Assigned task: A word-for-word restatement of every entry is what is needed here.

The data:
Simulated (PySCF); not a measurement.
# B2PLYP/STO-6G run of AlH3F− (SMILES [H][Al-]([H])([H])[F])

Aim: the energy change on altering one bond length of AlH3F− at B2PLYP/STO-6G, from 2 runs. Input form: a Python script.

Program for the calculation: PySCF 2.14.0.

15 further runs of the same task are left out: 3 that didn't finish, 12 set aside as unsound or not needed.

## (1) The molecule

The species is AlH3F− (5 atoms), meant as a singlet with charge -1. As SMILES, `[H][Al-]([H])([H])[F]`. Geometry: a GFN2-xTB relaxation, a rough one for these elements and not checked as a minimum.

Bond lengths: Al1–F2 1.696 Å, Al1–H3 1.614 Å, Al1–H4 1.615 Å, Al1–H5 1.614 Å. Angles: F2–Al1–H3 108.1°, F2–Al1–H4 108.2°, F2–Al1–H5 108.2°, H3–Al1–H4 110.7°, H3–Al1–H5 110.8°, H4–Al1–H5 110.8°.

Written answer:
Simulated (PySCF); not a measurement.
# B2PLYP/STO-6G run of AlH3F− (SMILES [H][Al-]([H])([H])[F])

Aim: the energy change on altering one bond length of AlH3F− at B2PLYP/STO-6G, from 2 runs. Input form: a Python script.

Program for the calculation: PySCF 2.14.0.

15 further runs of the same task are left out: 3 that didn't finish, 12 set aside as unsound or not needed.

## (1) The molecule

The species is AlH3F− (5 atoms), meant as a singlet with charge -1. As SMILES, `[H][Al-]([H])([H])[F]`. Geometry: a GFN2-xTB relaxation, a rough one for these elements and not checked as a minimum.

Bond lengths: Al1–F2 1.696 Å, Al1–H3 1.614 Å, Al1–H4 1.615 Å, Al1–H5 1.614 Å. Angles: F2–Al1–H3 108.1°, F2–Al1–H4 108.2°, F2–Al1–H5 108.2°, H3–Al1–H4 110.7°, H3–Al1–H5 110.8°, H4–Al1–H5 110.8°.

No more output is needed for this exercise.